### WORK REQUEST
After the line containing "Method: DFT PBEsol, scalar-relativistic, plane", write nothing more; before it, reproduce every line of the material below exactly, starting with the first.

### ENTRIES SHOWN
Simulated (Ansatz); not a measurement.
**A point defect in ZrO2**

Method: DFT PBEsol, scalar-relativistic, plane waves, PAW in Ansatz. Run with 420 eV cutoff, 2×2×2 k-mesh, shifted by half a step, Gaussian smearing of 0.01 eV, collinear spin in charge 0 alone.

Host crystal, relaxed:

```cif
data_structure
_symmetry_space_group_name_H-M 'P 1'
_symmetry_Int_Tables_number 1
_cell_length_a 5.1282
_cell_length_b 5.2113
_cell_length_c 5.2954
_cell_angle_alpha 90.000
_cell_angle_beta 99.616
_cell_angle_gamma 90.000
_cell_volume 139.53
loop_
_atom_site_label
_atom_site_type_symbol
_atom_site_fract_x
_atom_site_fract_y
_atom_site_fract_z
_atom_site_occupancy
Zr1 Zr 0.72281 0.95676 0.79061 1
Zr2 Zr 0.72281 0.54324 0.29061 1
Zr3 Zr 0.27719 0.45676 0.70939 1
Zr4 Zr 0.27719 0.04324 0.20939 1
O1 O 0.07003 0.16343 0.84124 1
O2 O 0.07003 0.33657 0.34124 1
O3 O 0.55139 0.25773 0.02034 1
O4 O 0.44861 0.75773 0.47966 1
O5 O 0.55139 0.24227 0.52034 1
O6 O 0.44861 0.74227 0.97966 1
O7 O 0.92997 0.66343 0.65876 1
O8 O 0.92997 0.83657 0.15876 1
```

### ANSWER SECTION
Simulated (Ansatz); not a measurement.
**A point defect in ZrO2**

Method: DFT PBEsol, scalar-relativistic, plane waves, PAW in Ansatz. Run with 420 eV cutoff, 2×2×2 k-mesh, shifted by half a step, Gaussian smearing of 0.01 eV, collinear spin in charge 0 alone.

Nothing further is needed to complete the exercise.